**Provided data:**
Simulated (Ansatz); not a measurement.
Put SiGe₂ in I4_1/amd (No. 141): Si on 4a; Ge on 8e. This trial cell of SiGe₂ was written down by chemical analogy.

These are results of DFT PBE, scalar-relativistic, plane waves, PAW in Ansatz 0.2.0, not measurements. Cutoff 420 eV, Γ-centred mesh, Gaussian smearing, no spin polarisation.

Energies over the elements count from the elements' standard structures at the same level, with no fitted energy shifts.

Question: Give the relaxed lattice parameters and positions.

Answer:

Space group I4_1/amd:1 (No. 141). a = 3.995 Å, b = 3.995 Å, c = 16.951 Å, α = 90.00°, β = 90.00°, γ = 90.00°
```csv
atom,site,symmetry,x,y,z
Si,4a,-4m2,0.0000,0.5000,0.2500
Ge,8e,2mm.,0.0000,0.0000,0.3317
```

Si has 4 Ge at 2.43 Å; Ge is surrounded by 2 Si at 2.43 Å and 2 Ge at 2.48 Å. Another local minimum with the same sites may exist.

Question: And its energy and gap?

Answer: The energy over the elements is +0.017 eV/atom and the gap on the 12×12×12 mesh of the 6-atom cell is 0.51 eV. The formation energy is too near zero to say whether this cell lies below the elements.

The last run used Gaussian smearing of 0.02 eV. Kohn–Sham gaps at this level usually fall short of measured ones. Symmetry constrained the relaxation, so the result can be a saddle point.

**Work order:** Keep to the lines above, from the first one through the line where "Question: And its energy and gap?" appears, and copy them exactly.

**Response:**
Simulated (Ansatz); not a measurement.
Put SiGe₂ in I4_1/amd (No. 141): Si on 4a; Ge on 8e. This trial cell of SiGe₂ was written down by chemical analogy.

These are results of DFT PBE, scalar-relativistic, plane waves, PAW in Ansatz 0.2.0, not measurements. Cutoff 420 eV, Γ-centred mesh, Gaussian smearing, no spin polarisation.

Energies over the elements count from the elements' standard structures at the same level, with no fitted energy shifts.

Question: Give the relaxed lattice parameters and positions.

Answer:

Space group I4_1/amd:1 (No. 141). a = 3.995 Å, b = 3.995 Å, c = 16.951 Å, α = 90.00°, β = 90.00°, γ = 90.00°
```csv
atom,site,symmetry,x,y,z
Si,4a,-4m2,0.0000,0.5000,0.2500
Ge,8e,2mm.,0.0000,0.0000,0.3317
```

Si has 4 Ge at 2.43 Å; Ge is surrounded by 2 Si at 2.43 Å and 2 Ge at 2.48 Å. Another local minimum with the same sites may exist.

Question: And its energy and gap?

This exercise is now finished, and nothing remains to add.